◆ **Supplied records**
::::::::
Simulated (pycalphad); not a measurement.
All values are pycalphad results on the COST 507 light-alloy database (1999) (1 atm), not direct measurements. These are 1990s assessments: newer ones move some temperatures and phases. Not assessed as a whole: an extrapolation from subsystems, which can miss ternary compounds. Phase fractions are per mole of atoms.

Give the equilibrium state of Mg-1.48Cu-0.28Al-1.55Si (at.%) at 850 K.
::::::::

◆ **Work order**
From the preceding material, extract every line exactly.

◆ **Task result**
Simulated (pycalphad); not a measurement.
All values are pycalphad results on the COST 507 light-alloy database (1999) (1 atm), not direct measurements. These are 1990s assessments: newer ones move some temperatures and phases. Not assessed as a whole: an extrapolation from subsystems, which can miss ternary compounds. Phase fractions are per mole of atoms.

Give the equilibrium state of Mg-1.48Cu-0.28Al-1.55Si (at.%) at 850 K.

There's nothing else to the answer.